WORK ITEM
Write out exactly the lines of the entries below, from the first through the line containing "One line of", and nothing beyond them.

DATA EXCERPTS
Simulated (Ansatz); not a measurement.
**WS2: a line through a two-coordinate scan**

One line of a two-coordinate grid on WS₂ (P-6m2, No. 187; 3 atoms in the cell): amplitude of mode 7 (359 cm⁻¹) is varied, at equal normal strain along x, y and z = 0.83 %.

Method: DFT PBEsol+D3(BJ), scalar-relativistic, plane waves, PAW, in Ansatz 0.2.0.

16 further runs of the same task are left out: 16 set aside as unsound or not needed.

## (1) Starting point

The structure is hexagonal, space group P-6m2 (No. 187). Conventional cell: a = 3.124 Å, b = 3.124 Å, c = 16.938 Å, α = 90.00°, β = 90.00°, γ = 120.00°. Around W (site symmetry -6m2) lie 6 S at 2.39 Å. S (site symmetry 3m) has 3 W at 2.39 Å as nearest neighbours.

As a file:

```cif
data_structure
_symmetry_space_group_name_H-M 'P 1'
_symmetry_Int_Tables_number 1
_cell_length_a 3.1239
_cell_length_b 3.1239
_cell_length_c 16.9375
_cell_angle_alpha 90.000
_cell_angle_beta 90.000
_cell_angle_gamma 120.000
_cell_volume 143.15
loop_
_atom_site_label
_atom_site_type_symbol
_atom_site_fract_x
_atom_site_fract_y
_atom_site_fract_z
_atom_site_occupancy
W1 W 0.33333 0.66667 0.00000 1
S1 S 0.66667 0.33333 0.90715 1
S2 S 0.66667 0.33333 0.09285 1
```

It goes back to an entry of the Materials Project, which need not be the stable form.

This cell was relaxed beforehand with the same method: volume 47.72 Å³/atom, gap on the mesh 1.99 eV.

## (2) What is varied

TASK ANSWER
Simulated (Ansatz); not a measurement.
**WS2: a line through a two-coordinate scan**

One line of a two-coordinate grid on WS₂ (P-6m2, No. 187; 3 atoms in the cell): amplitude of mode 7 (359 cm⁻¹) is varied, at equal normal strain along x, y and z = 0.83 %.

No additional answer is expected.